• [Requirement]: The answer must be the full set of records, repeated exactly.

• [Records supplied]:
● ● ● ●

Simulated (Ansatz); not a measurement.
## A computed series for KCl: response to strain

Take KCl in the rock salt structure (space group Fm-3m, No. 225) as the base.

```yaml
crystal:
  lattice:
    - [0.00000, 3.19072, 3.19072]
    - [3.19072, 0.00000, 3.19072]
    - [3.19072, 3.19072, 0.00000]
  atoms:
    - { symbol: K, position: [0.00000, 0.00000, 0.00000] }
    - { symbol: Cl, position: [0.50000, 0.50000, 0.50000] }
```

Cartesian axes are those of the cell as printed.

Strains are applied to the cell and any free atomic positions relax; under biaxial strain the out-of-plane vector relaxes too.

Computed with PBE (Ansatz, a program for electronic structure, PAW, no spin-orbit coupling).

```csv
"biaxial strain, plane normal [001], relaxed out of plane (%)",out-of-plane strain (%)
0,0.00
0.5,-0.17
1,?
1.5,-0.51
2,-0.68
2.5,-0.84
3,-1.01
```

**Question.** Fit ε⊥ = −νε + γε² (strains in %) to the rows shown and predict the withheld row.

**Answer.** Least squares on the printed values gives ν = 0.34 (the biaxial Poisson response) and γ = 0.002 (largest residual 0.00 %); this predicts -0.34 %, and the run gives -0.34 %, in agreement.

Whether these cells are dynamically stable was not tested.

● ● ● ●

• [Exercise answer]:
Simulated (Ansatz); not a measurement.
## A computed series for KCl: response to strain

Take KCl in the rock salt structure (space group Fm-3m, No. 225) as the base.

```yaml
crystal:
  lattice:
    - [0.00000, 3.19072, 3.19072]
    - [3.19072, 0.00000, 3.19072]
    - [3.19072, 3.19072, 0.00000]
  atoms:
    - { symbol: K, position: [0.00000, 0.00000, 0.00000] }
    - { symbol: Cl, position: [0.50000, 0.50000, 0.50000] }
```

Cartesian axes are those of the cell as printed.

Strains are applied to the cell and any free atomic positions relax; under biaxial strain the out-of-plane vector relaxes too.

Computed with PBE (Ansatz, a program for electronic structure, PAW, no spin-orbit coupling).

```csv
"biaxial strain, plane normal [001], relaxed out of plane (%)",out-of-plane strain (%)
0,0.00
0.5,-0.17
1,?
1.5,-0.51
2,-0.68
2.5,-0.84
3,-1.01
```

**Question.** Fit ε⊥ = −νε + γε² (strains in %) to the rows shown and predict the withheld row.

**Answer.** Least squares on the printed values gives ν = 0.34 (the biaxial Poisson response) and γ = 0.002 (largest residual 0.00 %); this predicts -0.34 %, and the run gives -0.34 %, in agreement.

Whether these cells are dynamically stable was not tested.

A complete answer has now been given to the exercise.